### Exercise:
Print the material underneath in full, keeping every line exactly as it is.

### Dataset entries:
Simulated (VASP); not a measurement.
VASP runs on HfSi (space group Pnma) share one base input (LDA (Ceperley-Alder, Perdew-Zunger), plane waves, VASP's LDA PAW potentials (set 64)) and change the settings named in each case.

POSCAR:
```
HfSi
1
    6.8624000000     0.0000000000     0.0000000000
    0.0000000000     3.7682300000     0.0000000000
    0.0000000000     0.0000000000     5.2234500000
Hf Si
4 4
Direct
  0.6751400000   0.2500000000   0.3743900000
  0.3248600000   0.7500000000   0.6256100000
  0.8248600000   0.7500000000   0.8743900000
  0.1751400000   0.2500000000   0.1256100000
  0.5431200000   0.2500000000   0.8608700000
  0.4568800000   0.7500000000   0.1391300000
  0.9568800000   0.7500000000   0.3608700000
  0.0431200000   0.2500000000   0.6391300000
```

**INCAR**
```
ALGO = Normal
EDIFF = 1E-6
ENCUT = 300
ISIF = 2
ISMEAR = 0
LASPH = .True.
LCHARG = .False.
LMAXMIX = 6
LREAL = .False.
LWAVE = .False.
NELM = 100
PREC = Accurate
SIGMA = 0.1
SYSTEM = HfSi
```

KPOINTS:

### Answer box:
Simulated (VASP); not a measurement.
VASP runs on HfSi (space group Pnma) share one base input (LDA (Ceperley-Alder, Perdew-Zunger), plane waves, VASP's LDA PAW potentials (set 64)) and change the settings named in each case.

POSCAR:
```
HfSi
1
    6.8624000000     0.0000000000     0.0000000000
    0.0000000000     3.7682300000     0.0000000000
    0.0000000000     0.0000000000     5.2234500000
Hf Si
4 4
Direct
  0.6751400000   0.2500000000   0.3743900000
  0.3248600000   0.7500000000   0.6256100000
  0.8248600000   0.7500000000   0.8743900000
  0.1751400000   0.2500000000   0.1256100000
  0.5431200000   0.2500000000   0.8608700000
  0.4568800000   0.7500000000   0.1391300000
  0.9568800000   0.7500000000   0.3608700000
  0.0431200000   0.2500000000   0.6391300000
```

**INCAR**
```
ALGO = Normal
EDIFF = 1E-6
ENCUT = 300
ISIF = 2
ISMEAR = 0
LASPH = .True.
LCHARG = .False.
LMAXMIX = 6
LREAL = .False.
LWAVE = .False.
NELM = 100
PREC = Accurate
SIGMA = 0.1
SYSTEM = HfSi
```

KPOINTS:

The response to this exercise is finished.